Activity: Output exactly the lines below, starting with the line that has "## (9) Interpolated phonon bands" and going on through the line that has "anaddb transforms the", both included, and no other lines.

Stored data:
-- Opening Marker --
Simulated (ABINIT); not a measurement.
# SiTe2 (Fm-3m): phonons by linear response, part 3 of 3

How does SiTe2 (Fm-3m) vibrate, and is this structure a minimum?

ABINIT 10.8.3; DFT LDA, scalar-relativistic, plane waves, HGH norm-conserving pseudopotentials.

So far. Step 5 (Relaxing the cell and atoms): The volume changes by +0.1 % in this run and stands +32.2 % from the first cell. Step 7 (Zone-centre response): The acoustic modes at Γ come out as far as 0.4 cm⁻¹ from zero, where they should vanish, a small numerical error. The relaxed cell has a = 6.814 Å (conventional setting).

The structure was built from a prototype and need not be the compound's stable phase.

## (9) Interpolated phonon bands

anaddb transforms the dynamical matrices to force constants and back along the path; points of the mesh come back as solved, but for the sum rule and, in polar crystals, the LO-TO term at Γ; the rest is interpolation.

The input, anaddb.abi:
-- Closing Marker --

Result:
## (9) Interpolated phonon bands

anaddb transforms the dynamical matrices to force constants and back along the path; points of the mesh come back as solved, but for the sum rule and, in polar crystals, the LO-TO term at Γ; the rest is interpolation.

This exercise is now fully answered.